* DATA TO EXAMINE
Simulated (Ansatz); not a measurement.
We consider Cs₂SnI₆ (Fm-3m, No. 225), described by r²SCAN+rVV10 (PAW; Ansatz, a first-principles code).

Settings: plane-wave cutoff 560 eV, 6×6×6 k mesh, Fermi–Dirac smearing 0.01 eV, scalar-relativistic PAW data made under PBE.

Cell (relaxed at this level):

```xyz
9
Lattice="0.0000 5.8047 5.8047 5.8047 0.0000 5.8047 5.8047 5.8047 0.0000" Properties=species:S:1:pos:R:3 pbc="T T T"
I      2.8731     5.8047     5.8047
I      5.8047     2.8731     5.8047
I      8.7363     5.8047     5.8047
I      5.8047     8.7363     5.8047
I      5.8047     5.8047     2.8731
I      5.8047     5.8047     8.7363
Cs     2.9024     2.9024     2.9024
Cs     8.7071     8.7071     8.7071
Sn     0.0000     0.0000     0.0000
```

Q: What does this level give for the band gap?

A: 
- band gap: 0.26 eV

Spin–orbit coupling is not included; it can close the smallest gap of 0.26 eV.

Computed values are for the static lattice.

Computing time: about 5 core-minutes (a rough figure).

* BRIEF
From the records above, retype only the lines starting at the line that contains "Cell (relaxed at" and ending at the line that contains "Computed values are for the static lattice.", both included.

* TASK ANSWER
Cell (relaxed at this level):

```xyz
9
Lattice="0.0000 5.8047 5.8047 5.8047 0.0000 5.8047 5.8047 5.8047 0.0000" Properties=species:S:1:pos:R:3 pbc="T T T"
I      2.8731     5.8047     5.8047
I      5.8047     2.8731     5.8047
I      8.7363     5.8047     5.8047
I      5.8047     8.7363     5.8047
I      5.8047     5.8047     2.8731
I      5.8047     5.8047     8.7363
Cs     2.9024     2.9024     2.9024
Cs     8.7071     8.7071     8.7071
Sn     0.0000     0.0000     0.0000
```

Q: What does this level give for the band gap?

A: 
- band gap: 0.26 eV

Spin–orbit coupling is not included; it can close the smallest gap of 0.26 eV.

Computed values are for the static lattice.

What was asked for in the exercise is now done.